╭─ Data extract

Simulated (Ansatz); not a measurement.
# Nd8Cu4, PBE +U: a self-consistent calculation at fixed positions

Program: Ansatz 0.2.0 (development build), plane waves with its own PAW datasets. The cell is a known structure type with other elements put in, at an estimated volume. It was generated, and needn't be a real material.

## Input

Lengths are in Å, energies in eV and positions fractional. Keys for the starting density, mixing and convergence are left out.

╰─

[Work instruction]:
All records should be written out again exactly as given.

[Task result]:
Simulated (Ansatz); not a measurement.
# Nd8Cu4, PBE +U: a self-consistent calculation at fixed positions

Program: Ansatz 0.2.0 (development build), plane waves with its own PAW datasets. The cell is a known structure type with other elements put in, at an estimated volume. It was generated, and needn't be a real material.

## Input

Lengths are in Å, energies in eV and positions fractional. Keys for the starting density, mixing and convergence are left out.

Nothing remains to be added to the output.